■ LISTED RECORDS:
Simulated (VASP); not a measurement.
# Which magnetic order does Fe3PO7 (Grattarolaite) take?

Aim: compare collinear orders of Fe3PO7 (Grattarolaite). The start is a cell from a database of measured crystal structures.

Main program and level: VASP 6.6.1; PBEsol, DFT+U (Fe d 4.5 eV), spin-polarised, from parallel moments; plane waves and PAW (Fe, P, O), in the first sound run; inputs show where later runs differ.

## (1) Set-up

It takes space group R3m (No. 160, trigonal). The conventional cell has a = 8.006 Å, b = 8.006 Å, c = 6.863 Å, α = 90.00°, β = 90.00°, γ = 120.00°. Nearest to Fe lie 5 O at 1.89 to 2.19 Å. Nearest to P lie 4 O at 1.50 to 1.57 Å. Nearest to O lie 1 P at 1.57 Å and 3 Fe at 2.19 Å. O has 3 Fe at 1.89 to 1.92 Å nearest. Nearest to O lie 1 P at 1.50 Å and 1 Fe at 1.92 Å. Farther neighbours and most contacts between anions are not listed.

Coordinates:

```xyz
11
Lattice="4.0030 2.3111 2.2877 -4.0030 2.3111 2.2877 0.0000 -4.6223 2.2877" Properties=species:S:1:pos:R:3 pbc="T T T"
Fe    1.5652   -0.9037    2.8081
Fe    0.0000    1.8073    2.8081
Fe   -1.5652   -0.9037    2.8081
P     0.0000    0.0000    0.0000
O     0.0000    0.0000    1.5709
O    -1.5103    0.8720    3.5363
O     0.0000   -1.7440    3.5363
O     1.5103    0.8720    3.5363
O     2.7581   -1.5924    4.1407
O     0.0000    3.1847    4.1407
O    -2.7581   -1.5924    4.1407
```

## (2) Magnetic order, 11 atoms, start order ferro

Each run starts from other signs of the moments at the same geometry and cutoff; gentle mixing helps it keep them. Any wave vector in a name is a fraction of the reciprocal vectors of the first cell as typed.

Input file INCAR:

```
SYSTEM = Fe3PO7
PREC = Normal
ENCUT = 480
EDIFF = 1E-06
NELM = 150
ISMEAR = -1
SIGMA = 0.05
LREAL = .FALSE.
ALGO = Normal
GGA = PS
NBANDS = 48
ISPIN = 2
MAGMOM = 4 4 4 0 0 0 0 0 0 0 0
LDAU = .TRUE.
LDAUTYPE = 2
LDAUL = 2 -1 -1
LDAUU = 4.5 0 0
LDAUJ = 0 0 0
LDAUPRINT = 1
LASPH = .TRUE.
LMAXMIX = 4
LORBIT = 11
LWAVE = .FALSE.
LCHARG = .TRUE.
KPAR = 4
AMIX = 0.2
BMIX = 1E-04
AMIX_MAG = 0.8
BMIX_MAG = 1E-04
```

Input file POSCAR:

■ REQUIRED ACTION: In the entries above, find the line with "Main program and" and the line with "## (1) Set-up", then set down exactly those two and every line between them, nothing else.

■ YOUR SOLUTION:
Main program and level: VASP 6.6.1; PBEsol, DFT+U (Fe d 4.5 eV), spin-polarised, from parallel moments; plane waves and PAW (Fe, P, O), in the first sound run; inputs show where later runs differ.

## (1) Set-up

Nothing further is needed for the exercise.